*Requirement*:
When you output the entries, begin with the first line and end with the line containing "BSiH4OF: 8 atoms, total", keeping each line exactly as it is.

*Record excerpts*:
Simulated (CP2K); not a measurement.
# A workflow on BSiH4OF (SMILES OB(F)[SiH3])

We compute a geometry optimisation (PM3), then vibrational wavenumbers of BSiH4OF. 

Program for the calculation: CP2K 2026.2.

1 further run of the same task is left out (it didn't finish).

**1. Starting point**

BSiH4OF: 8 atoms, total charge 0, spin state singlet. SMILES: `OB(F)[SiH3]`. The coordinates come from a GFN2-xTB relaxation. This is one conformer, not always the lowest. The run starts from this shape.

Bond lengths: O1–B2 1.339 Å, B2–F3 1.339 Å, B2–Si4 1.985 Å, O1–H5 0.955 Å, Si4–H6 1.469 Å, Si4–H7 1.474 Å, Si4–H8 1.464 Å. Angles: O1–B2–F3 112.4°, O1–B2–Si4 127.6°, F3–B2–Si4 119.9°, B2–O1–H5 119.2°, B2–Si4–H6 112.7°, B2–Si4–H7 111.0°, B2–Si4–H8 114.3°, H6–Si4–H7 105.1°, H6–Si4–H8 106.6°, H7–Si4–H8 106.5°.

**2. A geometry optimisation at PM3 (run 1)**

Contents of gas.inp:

*Written reply*:
Simulated (CP2K); not a measurement.
# A workflow on BSiH4OF (SMILES OB(F)[SiH3])

We compute a geometry optimisation (PM3), then vibrational wavenumbers of BSiH4OF. 

Program for the calculation: CP2K 2026.2.

1 further run of the same task is left out (it didn't finish).

**1. Starting point**

BSiH4OF: 8 atoms, total charge 0, spin state singlet. SMILES: `OB(F)[SiH3]`. The coordinates come from a GFN2-xTB relaxation. This is one conformer, not always the lowest. The run starts from this shape.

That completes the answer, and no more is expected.